• • •

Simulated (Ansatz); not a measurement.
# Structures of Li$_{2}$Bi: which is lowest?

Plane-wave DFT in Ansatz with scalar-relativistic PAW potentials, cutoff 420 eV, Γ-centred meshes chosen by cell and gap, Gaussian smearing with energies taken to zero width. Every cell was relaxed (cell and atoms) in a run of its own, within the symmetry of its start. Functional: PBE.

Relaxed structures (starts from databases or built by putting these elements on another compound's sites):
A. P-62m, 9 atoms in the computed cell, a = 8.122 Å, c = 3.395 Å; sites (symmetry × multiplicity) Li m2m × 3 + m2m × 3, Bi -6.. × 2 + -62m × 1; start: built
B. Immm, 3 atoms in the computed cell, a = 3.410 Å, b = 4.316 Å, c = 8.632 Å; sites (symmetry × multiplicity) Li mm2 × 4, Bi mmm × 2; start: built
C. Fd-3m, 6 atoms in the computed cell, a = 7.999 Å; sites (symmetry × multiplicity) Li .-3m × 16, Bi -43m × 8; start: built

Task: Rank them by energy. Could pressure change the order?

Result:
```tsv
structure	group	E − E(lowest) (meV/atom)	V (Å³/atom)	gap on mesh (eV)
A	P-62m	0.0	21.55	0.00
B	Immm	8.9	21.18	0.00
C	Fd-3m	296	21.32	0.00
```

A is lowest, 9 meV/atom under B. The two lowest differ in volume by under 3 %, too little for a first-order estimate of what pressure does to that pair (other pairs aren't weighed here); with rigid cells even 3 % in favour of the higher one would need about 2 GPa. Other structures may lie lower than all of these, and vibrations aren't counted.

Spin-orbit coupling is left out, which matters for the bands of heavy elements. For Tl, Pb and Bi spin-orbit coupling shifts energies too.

• • •

## [ACTION ITEM]
From the first line above through the line that contains "Plane-wave DFT in", quote each line exactly. Output nothing more.

## [REPLY]
Simulated (Ansatz); not a measurement.
# Structures of Li$_{2}$Bi: which is lowest?

Plane-wave DFT in Ansatz with scalar-relativistic PAW potentials, cutoff 420 eV, Γ-centred meshes chosen by cell and gap, Gaussian smearing with energies taken to zero width. Every cell was relaxed (cell and atoms) in a run of its own, within the symmetry of its start. Functional: PBE.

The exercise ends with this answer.